(EXCERPTED RECORDS)

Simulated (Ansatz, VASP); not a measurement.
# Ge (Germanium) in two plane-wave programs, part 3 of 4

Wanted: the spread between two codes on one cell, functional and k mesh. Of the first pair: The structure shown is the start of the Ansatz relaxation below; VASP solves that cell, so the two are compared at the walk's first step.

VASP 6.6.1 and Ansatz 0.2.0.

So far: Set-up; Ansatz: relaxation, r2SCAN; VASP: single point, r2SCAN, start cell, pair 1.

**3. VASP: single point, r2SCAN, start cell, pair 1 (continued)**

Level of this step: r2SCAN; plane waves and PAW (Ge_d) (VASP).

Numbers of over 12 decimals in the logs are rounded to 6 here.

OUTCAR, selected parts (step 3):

(End EXCERPTED RECORDS)

ASSIGNED TASK: Set down the whole listing again, exactly as shown above.

TASK RESULT:
Simulated (Ansatz, VASP); not a measurement.
# Ge (Germanium) in two plane-wave programs, part 3 of 4

Wanted: the spread between two codes on one cell, functional and k mesh. Of the first pair: The structure shown is the start of the Ansatz relaxation below; VASP solves that cell, so the two are compared at the walk's first step.

VASP 6.6.1 and Ansatz 0.2.0.

So far: Set-up; Ansatz: relaxation, r2SCAN; VASP: single point, r2SCAN, start cell, pair 1.

**3. VASP: single point, r2SCAN, start cell, pair 1 (continued)**

Level of this step: r2SCAN; plane waves and PAW (Ge_d) (VASP).

Numbers of over 12 decimals in the logs are rounded to 6 here.

OUTCAR, selected parts (step 3):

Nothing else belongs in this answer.